Work request
Quote exactly the lines from the start of the entries to the one with "Aim: the single point of Y2BN3 with PBE.", both ends included.

Excerpted data
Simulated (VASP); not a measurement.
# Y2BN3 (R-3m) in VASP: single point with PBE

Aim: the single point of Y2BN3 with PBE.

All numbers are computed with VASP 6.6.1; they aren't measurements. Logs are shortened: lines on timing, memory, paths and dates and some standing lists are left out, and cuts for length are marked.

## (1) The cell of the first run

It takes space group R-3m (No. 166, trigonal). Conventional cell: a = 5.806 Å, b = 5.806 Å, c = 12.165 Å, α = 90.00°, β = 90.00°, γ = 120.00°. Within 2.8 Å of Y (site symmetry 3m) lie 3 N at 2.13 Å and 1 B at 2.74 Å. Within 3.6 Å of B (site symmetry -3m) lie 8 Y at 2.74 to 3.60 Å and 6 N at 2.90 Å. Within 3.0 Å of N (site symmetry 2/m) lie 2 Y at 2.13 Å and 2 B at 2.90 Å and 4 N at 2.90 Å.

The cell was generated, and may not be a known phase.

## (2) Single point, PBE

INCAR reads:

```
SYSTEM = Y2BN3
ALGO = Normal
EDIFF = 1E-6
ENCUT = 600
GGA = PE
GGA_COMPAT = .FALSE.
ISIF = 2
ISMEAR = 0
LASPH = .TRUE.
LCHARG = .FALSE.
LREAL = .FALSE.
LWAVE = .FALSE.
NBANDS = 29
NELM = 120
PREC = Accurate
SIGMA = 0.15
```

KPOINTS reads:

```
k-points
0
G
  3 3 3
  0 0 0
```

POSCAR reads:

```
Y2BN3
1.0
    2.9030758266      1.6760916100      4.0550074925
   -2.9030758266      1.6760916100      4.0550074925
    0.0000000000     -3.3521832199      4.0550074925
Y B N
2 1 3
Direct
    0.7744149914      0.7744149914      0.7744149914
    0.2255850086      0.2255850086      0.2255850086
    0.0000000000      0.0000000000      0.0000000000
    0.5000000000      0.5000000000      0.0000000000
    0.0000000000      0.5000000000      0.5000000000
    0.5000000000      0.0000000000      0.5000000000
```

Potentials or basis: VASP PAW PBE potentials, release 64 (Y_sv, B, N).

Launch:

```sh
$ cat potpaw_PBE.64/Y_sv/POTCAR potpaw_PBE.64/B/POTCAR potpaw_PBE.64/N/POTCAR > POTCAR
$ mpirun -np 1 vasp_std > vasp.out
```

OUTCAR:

Answer area
Simulated (VASP); not a measurement.
# Y2BN3 (R-3m) in VASP: single point with PBE

Aim: the single point of Y2BN3 with PBE.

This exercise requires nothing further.